# # #

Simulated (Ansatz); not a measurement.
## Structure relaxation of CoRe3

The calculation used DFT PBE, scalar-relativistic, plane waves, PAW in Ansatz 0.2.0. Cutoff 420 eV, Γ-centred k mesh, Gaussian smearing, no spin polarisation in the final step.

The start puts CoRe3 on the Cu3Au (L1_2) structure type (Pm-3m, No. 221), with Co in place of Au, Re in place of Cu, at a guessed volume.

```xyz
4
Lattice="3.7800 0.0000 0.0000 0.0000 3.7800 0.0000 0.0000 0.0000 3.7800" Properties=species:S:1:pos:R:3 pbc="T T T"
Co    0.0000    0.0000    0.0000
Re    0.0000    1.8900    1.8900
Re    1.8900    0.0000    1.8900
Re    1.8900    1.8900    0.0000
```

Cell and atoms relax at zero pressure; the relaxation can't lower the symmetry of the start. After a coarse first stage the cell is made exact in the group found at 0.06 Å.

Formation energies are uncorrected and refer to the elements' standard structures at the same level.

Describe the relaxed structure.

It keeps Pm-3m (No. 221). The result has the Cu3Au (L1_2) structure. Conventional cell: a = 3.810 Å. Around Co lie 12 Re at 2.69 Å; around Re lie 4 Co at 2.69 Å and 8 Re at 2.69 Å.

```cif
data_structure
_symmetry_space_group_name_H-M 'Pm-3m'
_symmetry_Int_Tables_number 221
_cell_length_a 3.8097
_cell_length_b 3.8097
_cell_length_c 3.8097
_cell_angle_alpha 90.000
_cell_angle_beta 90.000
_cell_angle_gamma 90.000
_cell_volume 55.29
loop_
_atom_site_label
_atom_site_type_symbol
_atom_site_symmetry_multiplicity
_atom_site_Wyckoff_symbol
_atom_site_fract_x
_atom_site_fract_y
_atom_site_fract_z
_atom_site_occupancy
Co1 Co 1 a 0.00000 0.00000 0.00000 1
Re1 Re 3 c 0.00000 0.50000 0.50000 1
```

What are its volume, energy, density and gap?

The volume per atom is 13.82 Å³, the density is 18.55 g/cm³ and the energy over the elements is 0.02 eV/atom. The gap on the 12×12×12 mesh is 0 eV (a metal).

# # #

#### ACTIVITY:
Only one stretch of the records above is wanted: the lines between the one holding "## Structure relaxation of CoRe3" and the one holding "Describe the relaxed structure.", inclusive, reproduced exactly.

#### EXPECTED ANSWER:
## Structure relaxation of CoRe3

The calculation used DFT PBE, scalar-relativistic, plane waves, PAW in Ansatz 0.2.0. Cutoff 420 eV, Γ-centred k mesh, Gaussian smearing, no spin polarisation in the final step.

The start puts CoRe3 on the Cu3Au (L1_2) structure type (Pm-3m, No. 221), with Co in place of Au, Re in place of Cu, at a guessed volume.

```xyz
4
Lattice="3.7800 0.0000 0.0000 0.0000 3.7800 0.0000 0.0000 0.0000 3.7800" Properties=species:S:1:pos:R:3 pbc="T T T"
Co    0.0000    0.0000    0.0000
Re    0.0000    1.8900    1.8900
Re    1.8900    0.0000    1.8900
Re    1.8900    1.8900    0.0000
```

Cell and atoms relax at zero pressure; the relaxation can't lower the symmetry of the start. After a coarse first stage the cell is made exact in the group found at 0.06 Å.

Formation energies are uncorrected and refer to the elements' standard structures at the same level.

Describe the relaxed structure.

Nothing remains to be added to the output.